-------- RECORD EXTRACTS

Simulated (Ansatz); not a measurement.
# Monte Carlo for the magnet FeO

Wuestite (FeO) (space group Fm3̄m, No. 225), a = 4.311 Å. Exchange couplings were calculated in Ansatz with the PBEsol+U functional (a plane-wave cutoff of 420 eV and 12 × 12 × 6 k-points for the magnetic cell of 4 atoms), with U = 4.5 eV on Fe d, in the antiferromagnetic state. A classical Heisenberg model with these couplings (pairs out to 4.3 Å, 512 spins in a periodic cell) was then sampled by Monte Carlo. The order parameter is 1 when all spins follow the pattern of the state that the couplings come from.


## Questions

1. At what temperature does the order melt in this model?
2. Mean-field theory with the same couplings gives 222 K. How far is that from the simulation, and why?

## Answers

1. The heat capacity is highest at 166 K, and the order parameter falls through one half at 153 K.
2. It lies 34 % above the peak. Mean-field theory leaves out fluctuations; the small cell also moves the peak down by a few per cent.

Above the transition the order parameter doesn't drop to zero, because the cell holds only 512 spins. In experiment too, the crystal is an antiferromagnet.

----------------

Every line of the material above is to be copied exactly.

◆ **RESPONSE AREA**:
Simulated (Ansatz); not a measurement.
# Monte Carlo for the magnet FeO

Wuestite (FeO) (space group Fm3̄m, No. 225), a = 4.311 Å. Exchange couplings were calculated in Ansatz with the PBEsol+U functional (a plane-wave cutoff of 420 eV and 12 × 12 × 6 k-points for the magnetic cell of 4 atoms), with U = 4.5 eV on Fe d, in the antiferromagnetic state. A classical Heisenberg model with these couplings (pairs out to 4.3 Å, 512 spins in a periodic cell) was then sampled by Monte Carlo. The order parameter is 1 when all spins follow the pattern of the state that the couplings come from.


## Questions

1. At what temperature does the order melt in this model?
2. Mean-field theory with the same couplings gives 222 K. How far is that from the simulation, and why?

## Answers

1. The heat capacity is highest at 166 K, and the order parameter falls through one half at 153 K.
2. It lies 34 % above the peak. Mean-field theory leaves out fluctuations; the small cell also moves the peak down by a few per cent.

Above the transition the order parameter doesn't drop to zero, because the cell holds only 512 spins. In experiment too, the crystal is an antiferromagnet.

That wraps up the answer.